[Start of Attachment]
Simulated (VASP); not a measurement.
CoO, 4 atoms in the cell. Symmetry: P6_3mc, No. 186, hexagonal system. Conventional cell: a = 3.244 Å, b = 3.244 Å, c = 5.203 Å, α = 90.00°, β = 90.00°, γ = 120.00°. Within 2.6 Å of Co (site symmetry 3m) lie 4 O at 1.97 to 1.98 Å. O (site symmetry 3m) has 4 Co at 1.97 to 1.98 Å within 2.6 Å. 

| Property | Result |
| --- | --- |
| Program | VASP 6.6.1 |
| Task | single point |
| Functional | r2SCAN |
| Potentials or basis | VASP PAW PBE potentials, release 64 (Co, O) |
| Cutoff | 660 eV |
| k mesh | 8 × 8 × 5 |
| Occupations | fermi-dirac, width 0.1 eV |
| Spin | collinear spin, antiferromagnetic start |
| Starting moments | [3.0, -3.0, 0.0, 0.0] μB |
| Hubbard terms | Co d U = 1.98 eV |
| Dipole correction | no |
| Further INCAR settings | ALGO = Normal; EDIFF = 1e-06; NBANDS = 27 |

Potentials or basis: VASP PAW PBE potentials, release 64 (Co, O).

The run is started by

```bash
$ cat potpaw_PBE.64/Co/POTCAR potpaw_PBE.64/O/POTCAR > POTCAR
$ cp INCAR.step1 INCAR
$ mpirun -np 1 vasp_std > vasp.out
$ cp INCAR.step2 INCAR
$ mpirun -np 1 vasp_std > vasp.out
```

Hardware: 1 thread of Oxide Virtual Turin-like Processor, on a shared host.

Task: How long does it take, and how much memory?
[End of Attachment]

## TASK ITEM
Please set down the full listing above, word for word.

## WRITTEN ANSWER
Simulated (VASP); not a measurement.
CoO, 4 atoms in the cell. Symmetry: P6_3mc, No. 186, hexagonal system. Conventional cell: a = 3.244 Å, b = 3.244 Å, c = 5.203 Å, α = 90.00°, β = 90.00°, γ = 120.00°. Within 2.6 Å of Co (site symmetry 3m) lie 4 O at 1.97 to 1.98 Å. O (site symmetry 3m) has 4 Co at 1.97 to 1.98 Å within 2.6 Å. 

| Property | Result |
| --- | --- |
| Program | VASP 6.6.1 |
| Task | single point |
| Functional | r2SCAN |
| Potentials or basis | VASP PAW PBE potentials, release 64 (Co, O) |
| Cutoff | 660 eV |
| k mesh | 8 × 8 × 5 |
| Occupations | fermi-dirac, width 0.1 eV |
| Spin | collinear spin, antiferromagnetic start |
| Starting moments | [3.0, -3.0, 0.0, 0.0] μB |
| Hubbard terms | Co d U = 1.98 eV |
| Dipole correction | no |
| Further INCAR settings | ALGO = Normal; EDIFF = 1e-06; NBANDS = 27 |

Potentials or basis: VASP PAW PBE potentials, release 64 (Co, O).

The run is started by

```bash
$ cat potpaw_PBE.64/Co/POTCAR potpaw_PBE.64/O/POTCAR > POTCAR
$ cp INCAR.step1 INCAR
$ mpirun -np 1 vasp_std > vasp.out
$ cp INCAR.step2 INCAR
$ mpirun -np 1 vasp_std > vasp.out
```

Hardware: 1 thread of Oxide Virtual Turin-like Processor, on a shared host.

Task: How long does it take, and how much memory?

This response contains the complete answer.